-- INFORMATION SHOWN --
###

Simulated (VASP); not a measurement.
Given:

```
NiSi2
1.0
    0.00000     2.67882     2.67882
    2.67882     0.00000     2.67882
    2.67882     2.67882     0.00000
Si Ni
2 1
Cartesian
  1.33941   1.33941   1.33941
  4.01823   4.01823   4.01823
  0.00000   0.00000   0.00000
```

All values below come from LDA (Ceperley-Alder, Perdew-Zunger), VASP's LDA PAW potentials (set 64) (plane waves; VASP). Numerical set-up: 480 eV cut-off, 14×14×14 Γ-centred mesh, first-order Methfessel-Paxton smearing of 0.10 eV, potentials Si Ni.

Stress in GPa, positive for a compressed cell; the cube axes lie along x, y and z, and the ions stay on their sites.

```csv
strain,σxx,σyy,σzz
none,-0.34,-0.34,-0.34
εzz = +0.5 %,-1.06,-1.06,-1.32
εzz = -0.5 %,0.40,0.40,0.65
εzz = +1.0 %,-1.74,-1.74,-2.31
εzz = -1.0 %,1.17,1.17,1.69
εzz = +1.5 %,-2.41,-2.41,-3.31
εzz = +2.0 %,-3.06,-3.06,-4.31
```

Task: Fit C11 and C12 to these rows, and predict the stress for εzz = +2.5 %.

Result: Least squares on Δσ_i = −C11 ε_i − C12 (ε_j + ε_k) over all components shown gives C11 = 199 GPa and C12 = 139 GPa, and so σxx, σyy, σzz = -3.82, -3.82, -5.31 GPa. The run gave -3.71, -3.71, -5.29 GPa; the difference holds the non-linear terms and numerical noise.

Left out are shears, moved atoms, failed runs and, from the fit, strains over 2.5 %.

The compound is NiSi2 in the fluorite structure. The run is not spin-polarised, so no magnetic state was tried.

###

-- ACTIVITY --
Take the lines above from the one containing "Result: Least squares" down to the one containing "Left out are", and transcribe them exactly, both ends included.

-- WRITTEN SOLUTION --
Result: Least squares on Δσ_i = −C11 ε_i − C12 (ε_j + ε_k) over all components shown gives C11 = 199 GPa and C12 = 139 GPa, and so σxx, σyy, σzz = -3.82, -3.82, -5.31 GPa. The run gave -3.71, -3.71, -5.29 GPa; the difference holds the non-linear terms and numerical noise.

Left out are shears, moved atoms, failed runs and, from the fit, strains over 2.5 %.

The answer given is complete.